## [Task item]
Every entry, from the first to the last, should be written out exactly.

## [Information supplied]
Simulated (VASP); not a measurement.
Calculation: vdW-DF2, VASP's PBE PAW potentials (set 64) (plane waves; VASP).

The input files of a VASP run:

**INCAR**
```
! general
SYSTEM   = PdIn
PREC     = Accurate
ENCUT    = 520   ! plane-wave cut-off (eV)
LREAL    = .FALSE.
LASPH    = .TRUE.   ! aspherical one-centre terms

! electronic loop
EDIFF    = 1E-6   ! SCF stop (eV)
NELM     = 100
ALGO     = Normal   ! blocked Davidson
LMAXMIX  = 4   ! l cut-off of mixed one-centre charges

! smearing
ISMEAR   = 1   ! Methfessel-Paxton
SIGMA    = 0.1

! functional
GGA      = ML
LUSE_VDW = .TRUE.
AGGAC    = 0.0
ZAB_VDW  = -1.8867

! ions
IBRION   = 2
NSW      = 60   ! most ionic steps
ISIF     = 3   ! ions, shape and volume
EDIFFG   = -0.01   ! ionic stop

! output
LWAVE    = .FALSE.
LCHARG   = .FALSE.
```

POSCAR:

## [Answer space]
Simulated (VASP); not a measurement.
Calculation: vdW-DF2, VASP's PBE PAW potentials (set 64) (plane waves; VASP).

The input files of a VASP run:

**INCAR**
```
! general
SYSTEM   = PdIn
PREC     = Accurate
ENCUT    = 520   ! plane-wave cut-off (eV)
LREAL    = .FALSE.
LASPH    = .TRUE.   ! aspherical one-centre terms

! electronic loop
EDIFF    = 1E-6   ! SCF stop (eV)
NELM     = 100
ALGO     = Normal   ! blocked Davidson
LMAXMIX  = 4   ! l cut-off of mixed one-centre charges

! smearing
ISMEAR   = 1   ! Methfessel-Paxton
SIGMA    = 0.1

! functional
GGA      = ML
LUSE_VDW = .TRUE.
AGGAC    = 0.0
ZAB_VDW  = -1.8867

! ions
IBRION   = 2
NSW      = 60   ! most ionic steps
ISIF     = 3   ! ions, shape and volume
EDIFFG   = -0.01   ! ionic stop

! output
LWAVE    = .FALSE.
LCHARG   = .FALSE.
```

POSCAR:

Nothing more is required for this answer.